'''
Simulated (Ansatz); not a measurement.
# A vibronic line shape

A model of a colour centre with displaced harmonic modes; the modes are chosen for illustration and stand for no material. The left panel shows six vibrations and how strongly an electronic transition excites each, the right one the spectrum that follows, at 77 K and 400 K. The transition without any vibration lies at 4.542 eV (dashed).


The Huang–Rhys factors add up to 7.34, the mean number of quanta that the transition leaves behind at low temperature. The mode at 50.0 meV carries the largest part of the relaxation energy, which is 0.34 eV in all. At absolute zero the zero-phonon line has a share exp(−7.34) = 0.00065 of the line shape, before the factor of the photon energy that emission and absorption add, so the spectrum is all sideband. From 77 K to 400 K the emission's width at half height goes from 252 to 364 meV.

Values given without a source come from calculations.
'''

> **Activity**: From the first line of the listing above through the line that contains "A model of a", retype every line exactly, and write nothing else.

> **Reply**:
Simulated (Ansatz); not a measurement.
# A vibronic line shape

A model of a colour centre with displaced harmonic modes; the modes are chosen for illustration and stand for no material. The left panel shows six vibrations and how strongly an electronic transition excites each, the right one the spectrum that follows, at 77 K and 400 K. The transition without any vibration lies at 4.542 eV (dashed).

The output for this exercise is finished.